● Extracted records:
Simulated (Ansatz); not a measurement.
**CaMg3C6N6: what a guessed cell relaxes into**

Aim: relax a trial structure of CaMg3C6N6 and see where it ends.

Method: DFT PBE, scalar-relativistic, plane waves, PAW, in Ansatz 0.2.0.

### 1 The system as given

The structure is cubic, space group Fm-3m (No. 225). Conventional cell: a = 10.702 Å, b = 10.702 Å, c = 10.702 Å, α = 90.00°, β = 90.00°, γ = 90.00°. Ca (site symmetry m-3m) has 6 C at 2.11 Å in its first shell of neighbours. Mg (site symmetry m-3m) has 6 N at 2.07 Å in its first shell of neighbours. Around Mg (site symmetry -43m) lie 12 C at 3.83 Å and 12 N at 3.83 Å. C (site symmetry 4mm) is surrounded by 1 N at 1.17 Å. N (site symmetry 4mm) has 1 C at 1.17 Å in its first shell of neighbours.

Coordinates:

● Work request: Each line from the first line of the listing through the line containing "The structure is" must be set down exactly; no other line belongs in the answer.

● Written reply:
Simulated (Ansatz); not a measurement.
**CaMg3C6N6: what a guessed cell relaxes into**

Aim: relax a trial structure of CaMg3C6N6 and see where it ends.

Method: DFT PBE, scalar-relativistic, plane waves, PAW, in Ansatz 0.2.0.

### 1 The system as given

The structure is cubic, space group Fm-3m (No. 225). Conventional cell: a = 10.702 Å, b = 10.702 Å, c = 10.702 Å, α = 90.00°, β = 90.00°, γ = 90.00°. Ca (site symmetry m-3m) has 6 C at 2.11 Å in its first shell of neighbours. Mg (site symmetry m-3m) has 6 N at 2.07 Å in its first shell of neighbours. Around Mg (site symmetry -43m) lie 12 C at 3.83 Å and 12 N at 3.83 Å. C (site symmetry 4mm) is surrounded by 1 N at 1.17 Å. N (site symmetry 4mm) has 1 C at 1.17 Å in its first shell of neighbours.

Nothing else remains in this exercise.